WORK INSTRUCTION
The output should be identical to the entries that follow.

--
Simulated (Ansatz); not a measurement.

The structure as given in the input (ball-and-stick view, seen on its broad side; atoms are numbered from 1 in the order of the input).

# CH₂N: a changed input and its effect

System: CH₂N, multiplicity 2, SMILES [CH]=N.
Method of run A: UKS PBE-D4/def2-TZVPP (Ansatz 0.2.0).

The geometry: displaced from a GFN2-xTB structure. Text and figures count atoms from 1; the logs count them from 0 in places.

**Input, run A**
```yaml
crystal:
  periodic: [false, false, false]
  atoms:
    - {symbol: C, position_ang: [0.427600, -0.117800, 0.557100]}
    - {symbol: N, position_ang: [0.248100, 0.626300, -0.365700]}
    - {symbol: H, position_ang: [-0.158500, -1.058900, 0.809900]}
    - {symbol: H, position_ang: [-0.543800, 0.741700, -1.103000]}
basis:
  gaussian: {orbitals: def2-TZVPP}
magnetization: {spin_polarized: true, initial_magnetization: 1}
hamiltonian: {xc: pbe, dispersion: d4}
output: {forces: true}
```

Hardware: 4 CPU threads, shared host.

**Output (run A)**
--

ANSWER AREA
Simulated (Ansatz); not a measurement.

The structure as given in the input (ball-and-stick view, seen on its broad side; atoms are numbered from 1 in the order of the input).

# CH₂N: a changed input and its effect

System: CH₂N, multiplicity 2, SMILES [CH]=N.
Method of run A: UKS PBE-D4/def2-TZVPP (Ansatz 0.2.0).

The geometry: displaced from a GFN2-xTB structure. Text and figures count atoms from 1; the logs count them from 0 in places.

**Input, run A**
```yaml
crystal:
  periodic: [false, false, false]
  atoms:
    - {symbol: C, position_ang: [0.427600, -0.117800, 0.557100]}
    - {symbol: N, position_ang: [0.248100, 0.626300, -0.365700]}
    - {symbol: H, position_ang: [-0.158500, -1.058900, 0.809900]}
    - {symbol: H, position_ang: [-0.543800, 0.741700, -1.103000]}
basis:
  gaussian: {orbitals: def2-TZVPP}
magnetization: {spin_polarized: true, initial_magnetization: 1}
hamiltonian: {xc: pbe, dispersion: d4}
output: {forces: true}
```

Hardware: 4 CPU threads, shared host.

**Output (run A)**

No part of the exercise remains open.